• Work order: Begin at the line below that has "Q: Does the cell have a net magnetic moment?" and stop after the line that has "A: No net moment". Please restate only those lines, word for word.

......
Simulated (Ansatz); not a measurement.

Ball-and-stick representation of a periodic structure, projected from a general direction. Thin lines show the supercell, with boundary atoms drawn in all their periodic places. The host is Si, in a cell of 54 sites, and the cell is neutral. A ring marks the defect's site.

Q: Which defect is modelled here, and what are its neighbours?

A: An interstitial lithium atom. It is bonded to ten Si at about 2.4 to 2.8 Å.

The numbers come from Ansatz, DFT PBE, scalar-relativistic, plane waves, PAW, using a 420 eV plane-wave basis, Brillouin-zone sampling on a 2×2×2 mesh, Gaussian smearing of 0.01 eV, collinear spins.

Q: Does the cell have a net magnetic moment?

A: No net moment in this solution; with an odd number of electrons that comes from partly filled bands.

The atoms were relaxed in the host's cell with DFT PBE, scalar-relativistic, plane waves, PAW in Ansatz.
......

• Response:
Q: Does the cell have a net magnetic moment?

A: No net moment in this solution; with an odd number of electrons that comes from partly filled bands.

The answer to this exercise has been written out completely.